:: Record set ::
^^^^^^^^

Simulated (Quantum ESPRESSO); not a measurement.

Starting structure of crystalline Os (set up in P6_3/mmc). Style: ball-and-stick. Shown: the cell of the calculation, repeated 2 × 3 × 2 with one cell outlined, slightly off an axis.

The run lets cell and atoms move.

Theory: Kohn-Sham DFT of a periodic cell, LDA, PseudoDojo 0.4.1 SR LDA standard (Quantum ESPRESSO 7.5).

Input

^^^^^^^^

:: Work instruction ::
Without omission, retype the full listing shown above.

:: Result ::
Simulated (Quantum ESPRESSO); not a measurement.

Starting structure of crystalline Os (set up in P6_3/mmc). Style: ball-and-stick. Shown: the cell of the calculation, repeated 2 × 3 × 2 with one cell outlined, slightly off an axis.

The run lets cell and atoms move.

Theory: Kohn-Sham DFT of a periodic cell, LDA, PseudoDojo 0.4.1 SR LDA standard (Quantum ESPRESSO 7.5).

Input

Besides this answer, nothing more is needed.